Records supplied -
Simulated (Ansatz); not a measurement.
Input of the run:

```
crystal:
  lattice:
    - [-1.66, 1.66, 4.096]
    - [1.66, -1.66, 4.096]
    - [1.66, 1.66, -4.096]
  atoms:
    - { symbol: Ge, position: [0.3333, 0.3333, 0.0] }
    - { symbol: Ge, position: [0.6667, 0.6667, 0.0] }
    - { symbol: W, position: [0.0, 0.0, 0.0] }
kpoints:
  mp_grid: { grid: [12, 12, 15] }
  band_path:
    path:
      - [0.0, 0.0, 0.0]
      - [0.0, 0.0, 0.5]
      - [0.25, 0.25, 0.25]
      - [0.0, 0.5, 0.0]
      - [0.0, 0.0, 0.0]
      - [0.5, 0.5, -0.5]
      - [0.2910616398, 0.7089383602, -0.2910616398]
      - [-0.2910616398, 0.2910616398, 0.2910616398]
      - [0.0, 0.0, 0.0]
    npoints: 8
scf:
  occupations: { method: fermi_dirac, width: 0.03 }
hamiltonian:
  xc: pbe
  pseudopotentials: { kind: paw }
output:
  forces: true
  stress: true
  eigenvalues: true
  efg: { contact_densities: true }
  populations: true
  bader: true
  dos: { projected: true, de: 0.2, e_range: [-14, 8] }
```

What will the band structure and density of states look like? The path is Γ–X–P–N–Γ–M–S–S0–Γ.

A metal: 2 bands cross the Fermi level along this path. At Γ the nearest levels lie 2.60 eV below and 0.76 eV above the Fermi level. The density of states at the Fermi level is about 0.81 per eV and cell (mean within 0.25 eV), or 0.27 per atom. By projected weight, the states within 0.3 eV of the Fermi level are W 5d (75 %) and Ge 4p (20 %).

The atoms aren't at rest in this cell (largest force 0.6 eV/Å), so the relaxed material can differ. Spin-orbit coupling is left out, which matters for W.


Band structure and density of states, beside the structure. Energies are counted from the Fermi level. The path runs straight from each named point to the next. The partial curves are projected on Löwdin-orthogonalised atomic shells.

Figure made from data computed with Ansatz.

Required action - Please set down again, word for word, only the lines from the start of the entries through the line with "Band structure and density of states, beside", both ends included.

Exercise result -
Simulated (Ansatz); not a measurement.
Input of the run:

```
crystal:
  lattice:
    - [-1.66, 1.66, 4.096]
    - [1.66, -1.66, 4.096]
    - [1.66, 1.66, -4.096]
  atoms:
    - { symbol: Ge, position: [0.3333, 0.3333, 0.0] }
    - { symbol: Ge, position: [0.6667, 0.6667, 0.0] }
    - { symbol: W, position: [0.0, 0.0, 0.0] }
kpoints:
  mp_grid: { grid: [12, 12, 15] }
  band_path:
    path:
      - [0.0, 0.0, 0.0]
      - [0.0, 0.0, 0.5]
      - [0.25, 0.25, 0.25]
      - [0.0, 0.5, 0.0]
      - [0.0, 0.0, 0.0]
      - [0.5, 0.5, -0.5]
      - [0.2910616398, 0.7089383602, -0.2910616398]
      - [-0.2910616398, 0.2910616398, 0.2910616398]
      - [0.0, 0.0, 0.0]
    npoints: 8
scf:
  occupations: { method: fermi_dirac, width: 0.03 }
hamiltonian:
  xc: pbe
  pseudopotentials: { kind: paw }
output:
  forces: true
  stress: true
  eigenvalues: true
  efg: { contact_densities: true }
  populations: true
  bader: true
  dos: { projected: true, de: 0.2, e_range: [-14, 8] }
```

What will the band structure and density of states look like? The path is Γ–X–P–N–Γ–M–S–S0–Γ.

A metal: 2 bands cross the Fermi level along this path. At Γ the nearest levels lie 2.60 eV below and 0.76 eV above the Fermi level. The density of states at the Fermi level is about 0.81 per eV and cell (mean within 0.25 eV), or 0.27 per atom. By projected weight, the states within 0.3 eV of the Fermi level are W 5d (75 %) and Ge 4p (20 %).

The atoms aren't at rest in this cell (largest force 0.6 eV/Å), so the relaxed material can differ. Spin-orbit coupling is left out, which matters for W.


Band structure and density of states, beside the structure. Energies are counted from the Fermi level. The path runs straight from each named point to the next. The partial curves are projected on Löwdin-orthogonalised atomic shells.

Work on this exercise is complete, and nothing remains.